━━━ Supplied entries ━━━
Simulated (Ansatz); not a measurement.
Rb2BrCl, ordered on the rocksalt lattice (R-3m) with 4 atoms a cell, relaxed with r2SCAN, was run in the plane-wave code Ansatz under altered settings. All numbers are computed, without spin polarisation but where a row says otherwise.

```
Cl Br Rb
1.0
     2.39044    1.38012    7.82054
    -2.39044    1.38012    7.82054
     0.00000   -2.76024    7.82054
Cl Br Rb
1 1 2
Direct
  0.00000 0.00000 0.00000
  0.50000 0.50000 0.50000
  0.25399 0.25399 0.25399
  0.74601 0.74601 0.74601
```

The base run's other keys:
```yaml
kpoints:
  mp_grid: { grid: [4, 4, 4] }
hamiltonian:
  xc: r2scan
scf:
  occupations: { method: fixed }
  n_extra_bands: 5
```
━━━

Work item: Go through the records above and copy each line exactly.

Response area:
Simulated (Ansatz); not a measurement.
Rb2BrCl, ordered on the rocksalt lattice (R-3m) with 4 atoms a cell, relaxed with r2SCAN, was run in the plane-wave code Ansatz under altered settings. All numbers are computed, without spin polarisation but where a row says otherwise.

```
Cl Br Rb
1.0
     2.39044    1.38012    7.82054
    -2.39044    1.38012    7.82054
     0.00000   -2.76024    7.82054
Cl Br Rb
1 1 2
Direct
  0.00000 0.00000 0.00000
  0.50000 0.50000 0.50000
  0.25399 0.25399 0.25399
  0.74601 0.74601 0.74601
```

The base run's other keys:
```yaml
kpoints:
  mp_grid: { grid: [4, 4, 4] }
hamiltonian:
  xc: r2scan
scf:
  occupations: { method: fixed }
  n_extra_bands: 5
```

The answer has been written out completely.